Action item →
Here is a listing. Write it out again without a single difference.

Data section →
▼
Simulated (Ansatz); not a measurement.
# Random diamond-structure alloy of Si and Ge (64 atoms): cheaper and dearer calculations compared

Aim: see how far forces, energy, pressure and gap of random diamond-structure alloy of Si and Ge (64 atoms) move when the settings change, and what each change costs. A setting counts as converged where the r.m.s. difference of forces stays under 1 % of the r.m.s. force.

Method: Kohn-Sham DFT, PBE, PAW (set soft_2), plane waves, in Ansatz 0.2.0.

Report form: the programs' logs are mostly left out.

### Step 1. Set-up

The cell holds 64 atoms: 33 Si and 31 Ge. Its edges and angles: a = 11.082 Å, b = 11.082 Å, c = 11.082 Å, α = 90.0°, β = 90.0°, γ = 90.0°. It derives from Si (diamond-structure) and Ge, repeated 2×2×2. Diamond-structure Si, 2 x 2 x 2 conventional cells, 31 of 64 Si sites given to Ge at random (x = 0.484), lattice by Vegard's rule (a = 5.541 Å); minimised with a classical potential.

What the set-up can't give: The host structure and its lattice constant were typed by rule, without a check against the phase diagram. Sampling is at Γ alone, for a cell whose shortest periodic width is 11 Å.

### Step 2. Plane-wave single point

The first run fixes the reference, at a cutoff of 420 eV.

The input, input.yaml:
▲

Task response →
Simulated (Ansatz); not a measurement.
# Random diamond-structure alloy of Si and Ge (64 atoms): cheaper and dearer calculations compared

Aim: see how far forces, energy, pressure and gap of random diamond-structure alloy of Si and Ge (64 atoms) move when the settings change, and what each change costs. A setting counts as converged where the r.m.s. difference of forces stays under 1 % of the r.m.s. force.

Method: Kohn-Sham DFT, PBE, PAW (set soft_2), plane waves, in Ansatz 0.2.0.

Report form: the programs' logs are mostly left out.

### Step 1. Set-up

The cell holds 64 atoms: 33 Si and 31 Ge. Its edges and angles: a = 11.082 Å, b = 11.082 Å, c = 11.082 Å, α = 90.0°, β = 90.0°, γ = 90.0°. It derives from Si (diamond-structure) and Ge, repeated 2×2×2. Diamond-structure Si, 2 x 2 x 2 conventional cells, 31 of 64 Si sites given to Ge at random (x = 0.484), lattice by Vegard's rule (a = 5.541 Å); minimised with a classical potential.

What the set-up can't give: The host structure and its lattice constant were typed by rule, without a check against the phase diagram. Sampling is at Γ alone, for a cell whose shortest periodic width is 11 Å.

### Step 2. Plane-wave single point

The first run fixes the reference, at a cutoff of 420 eV.

The input, input.yaml:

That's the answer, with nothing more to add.